Data to examine
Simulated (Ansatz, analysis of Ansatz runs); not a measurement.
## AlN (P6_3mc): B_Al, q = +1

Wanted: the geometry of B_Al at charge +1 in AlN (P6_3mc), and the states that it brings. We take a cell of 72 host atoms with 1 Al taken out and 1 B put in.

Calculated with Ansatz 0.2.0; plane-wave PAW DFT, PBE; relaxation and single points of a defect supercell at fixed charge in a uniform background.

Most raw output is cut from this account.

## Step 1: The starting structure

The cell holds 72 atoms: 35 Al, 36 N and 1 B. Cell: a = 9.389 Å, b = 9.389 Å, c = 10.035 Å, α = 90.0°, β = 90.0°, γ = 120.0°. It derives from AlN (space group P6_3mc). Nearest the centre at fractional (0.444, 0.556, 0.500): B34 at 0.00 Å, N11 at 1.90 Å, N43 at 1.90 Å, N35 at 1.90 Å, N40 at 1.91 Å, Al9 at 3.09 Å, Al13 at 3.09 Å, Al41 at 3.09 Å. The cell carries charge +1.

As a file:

Activity
Would you return all of the material exactly as written?

Exercise answer
Simulated (Ansatz, analysis of Ansatz runs); not a measurement.
## AlN (P6_3mc): B_Al, q = +1

Wanted: the geometry of B_Al at charge +1 in AlN (P6_3mc), and the states that it brings. We take a cell of 72 host atoms with 1 Al taken out and 1 B put in.

Calculated with Ansatz 0.2.0; plane-wave PAW DFT, PBE; relaxation and single points of a defect supercell at fixed charge in a uniform background.

Most raw output is cut from this account.

## Step 1: The starting structure

The cell holds 72 atoms: 35 Al, 36 N and 1 B. Cell: a = 9.389 Å, b = 9.389 Å, c = 10.035 Å, α = 90.0°, β = 90.0°, γ = 120.0°. It derives from AlN (space group P6_3mc). Nearest the centre at fractional (0.444, 0.556, 0.500): B34 at 0.00 Å, N11 at 1.90 Å, N43 at 1.90 Å, N35 at 1.90 Å, N40 at 1.91 Å, Al9 at 3.09 Å, Al13 at 3.09 Å, Al41 at 3.09 Å. The cell carries charge +1.

As a file:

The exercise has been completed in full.